Action item - Repeat precisely the span of lines below that opens with the line containing "So far, least" and closes with the line containing "### 16. Bands", both included.

++++ Dataset records ++++
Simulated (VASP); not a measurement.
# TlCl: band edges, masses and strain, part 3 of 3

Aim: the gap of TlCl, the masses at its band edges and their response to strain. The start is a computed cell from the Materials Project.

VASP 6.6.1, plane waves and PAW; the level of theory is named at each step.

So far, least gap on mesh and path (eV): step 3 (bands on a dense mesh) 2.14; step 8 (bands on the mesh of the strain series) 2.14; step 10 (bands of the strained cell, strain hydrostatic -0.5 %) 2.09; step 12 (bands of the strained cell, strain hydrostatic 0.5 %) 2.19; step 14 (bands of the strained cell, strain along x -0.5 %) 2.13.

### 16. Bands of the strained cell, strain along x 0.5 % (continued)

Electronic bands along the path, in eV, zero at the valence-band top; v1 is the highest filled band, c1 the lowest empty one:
++++

Written solution -
So far, least gap on mesh and path (eV): step 3 (bands on a dense mesh) 2.14; step 8 (bands on the mesh of the strain series) 2.14; step 10 (bands of the strained cell, strain hydrostatic -0.5 %) 2.09; step 12 (bands of the strained cell, strain hydrostatic 0.5 %) 2.19; step 14 (bands of the strained cell, strain along x -0.5 %) 2.13.

### 16. Bands of the strained cell, strain along x 0.5 % (continued)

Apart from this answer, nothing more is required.